WORK TASK
All lines from the start of the listing below through the line containing "Question: Where does the relaxation end?" are to be written out again exactly, and no others.

DATA FOR ANALYSIS
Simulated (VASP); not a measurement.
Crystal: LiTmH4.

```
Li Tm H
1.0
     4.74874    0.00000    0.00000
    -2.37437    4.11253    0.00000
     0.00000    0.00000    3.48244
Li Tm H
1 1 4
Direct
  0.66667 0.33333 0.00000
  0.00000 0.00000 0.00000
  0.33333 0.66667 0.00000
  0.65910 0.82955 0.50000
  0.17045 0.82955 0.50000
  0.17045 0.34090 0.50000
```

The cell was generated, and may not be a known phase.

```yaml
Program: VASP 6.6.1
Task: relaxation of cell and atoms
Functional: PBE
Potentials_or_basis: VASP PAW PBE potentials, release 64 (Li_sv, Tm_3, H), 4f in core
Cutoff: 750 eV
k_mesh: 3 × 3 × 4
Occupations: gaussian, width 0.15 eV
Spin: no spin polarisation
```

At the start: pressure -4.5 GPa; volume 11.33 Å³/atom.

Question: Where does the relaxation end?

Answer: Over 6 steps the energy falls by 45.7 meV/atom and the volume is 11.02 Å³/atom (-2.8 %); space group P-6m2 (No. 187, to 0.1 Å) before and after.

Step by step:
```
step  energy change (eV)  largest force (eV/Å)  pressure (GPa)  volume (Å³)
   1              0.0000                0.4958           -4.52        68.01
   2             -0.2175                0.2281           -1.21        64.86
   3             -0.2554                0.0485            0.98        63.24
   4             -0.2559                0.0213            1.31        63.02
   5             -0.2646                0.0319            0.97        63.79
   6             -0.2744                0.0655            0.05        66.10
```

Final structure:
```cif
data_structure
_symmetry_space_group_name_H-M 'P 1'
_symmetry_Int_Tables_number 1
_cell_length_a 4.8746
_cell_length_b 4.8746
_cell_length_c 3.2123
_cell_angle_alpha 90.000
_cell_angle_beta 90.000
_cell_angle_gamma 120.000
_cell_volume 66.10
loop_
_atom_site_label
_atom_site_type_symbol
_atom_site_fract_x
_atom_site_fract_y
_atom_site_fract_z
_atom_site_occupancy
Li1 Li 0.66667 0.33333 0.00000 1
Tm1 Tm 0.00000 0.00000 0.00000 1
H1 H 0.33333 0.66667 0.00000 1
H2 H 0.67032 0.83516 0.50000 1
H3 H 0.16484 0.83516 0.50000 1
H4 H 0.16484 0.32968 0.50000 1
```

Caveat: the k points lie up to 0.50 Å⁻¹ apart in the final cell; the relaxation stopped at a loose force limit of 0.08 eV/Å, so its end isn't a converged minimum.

TASK SOLUTION
Simulated (VASP); not a measurement.
Crystal: LiTmH4.

```
Li Tm H
1.0
     4.74874    0.00000    0.00000
    -2.37437    4.11253    0.00000
     0.00000    0.00000    3.48244
Li Tm H
1 1 4
Direct
  0.66667 0.33333 0.00000
  0.00000 0.00000 0.00000
  0.33333 0.66667 0.00000
  0.65910 0.82955 0.50000
  0.17045 0.82955 0.50000
  0.17045 0.34090 0.50000
```

The cell was generated, and may not be a known phase.

```yaml
Program: VASP 6.6.1
Task: relaxation of cell and atoms
Functional: PBE
Potentials_or_basis: VASP PAW PBE potentials, release 64 (Li_sv, Tm_3, H), 4f in core
Cutoff: 750 eV
k_mesh: 3 × 3 × 4
Occupations: gaussian, width 0.15 eV
Spin: no spin polarisation
```

At the start: pressure -4.5 GPa; volume 11.33 Å³/atom.

Question: Where does the relaxation end?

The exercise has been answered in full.